* [Activity] Type out all the data below, word for word.

* [Data provided]
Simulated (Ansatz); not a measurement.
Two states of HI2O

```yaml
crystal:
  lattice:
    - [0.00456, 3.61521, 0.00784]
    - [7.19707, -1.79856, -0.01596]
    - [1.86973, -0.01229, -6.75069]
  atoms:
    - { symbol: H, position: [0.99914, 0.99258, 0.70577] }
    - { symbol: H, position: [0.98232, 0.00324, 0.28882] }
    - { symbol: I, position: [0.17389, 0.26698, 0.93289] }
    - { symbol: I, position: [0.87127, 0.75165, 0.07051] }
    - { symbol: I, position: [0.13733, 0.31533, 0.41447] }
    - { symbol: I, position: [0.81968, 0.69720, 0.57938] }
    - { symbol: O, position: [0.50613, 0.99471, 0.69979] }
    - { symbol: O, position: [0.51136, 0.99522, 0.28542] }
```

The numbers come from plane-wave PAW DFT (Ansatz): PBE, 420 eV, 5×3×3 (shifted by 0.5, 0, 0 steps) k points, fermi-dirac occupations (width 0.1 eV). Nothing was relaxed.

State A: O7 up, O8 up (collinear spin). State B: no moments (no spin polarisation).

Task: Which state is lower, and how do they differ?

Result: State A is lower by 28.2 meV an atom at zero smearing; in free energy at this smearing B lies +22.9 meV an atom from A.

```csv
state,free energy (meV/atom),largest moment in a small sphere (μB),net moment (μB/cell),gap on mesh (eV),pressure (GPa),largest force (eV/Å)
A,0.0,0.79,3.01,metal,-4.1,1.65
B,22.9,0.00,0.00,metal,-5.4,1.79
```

* [Written reply]
Simulated (Ansatz); not a measurement.
Two states of HI2O

```yaml
crystal:
  lattice:
    - [0.00456, 3.61521, 0.00784]
    - [7.19707, -1.79856, -0.01596]
    - [1.86973, -0.01229, -6.75069]
  atoms:
    - { symbol: H, position: [0.99914, 0.99258, 0.70577] }
    - { symbol: H, position: [0.98232, 0.00324, 0.28882] }
    - { symbol: I, position: [0.17389, 0.26698, 0.93289] }
    - { symbol: I, position: [0.87127, 0.75165, 0.07051] }
    - { symbol: I, position: [0.13733, 0.31533, 0.41447] }
    - { symbol: I, position: [0.81968, 0.69720, 0.57938] }
    - { symbol: O, position: [0.50613, 0.99471, 0.69979] }
    - { symbol: O, position: [0.51136, 0.99522, 0.28542] }
```

The numbers come from plane-wave PAW DFT (Ansatz): PBE, 420 eV, 5×3×3 (shifted by 0.5, 0, 0 steps) k points, fermi-dirac occupations (width 0.1 eV). Nothing was relaxed.

State A: O7 up, O8 up (collinear spin). State B: no moments (no spin polarisation).

Task: Which state is lower, and how do they differ?

Result: State A is lower by 28.2 meV an atom at zero smearing; in free energy at this smearing B lies +22.9 meV an atom from A.

```csv
state,free energy (meV/atom),largest moment in a small sphere (μB),net moment (μB/cell),gap on mesh (eV),pressure (GPa),largest force (eV/Å)
A,0.0,0.79,3.01,metal,-4.1,1.65
B,22.9,0.00,0.00,metal,-5.4,1.79
```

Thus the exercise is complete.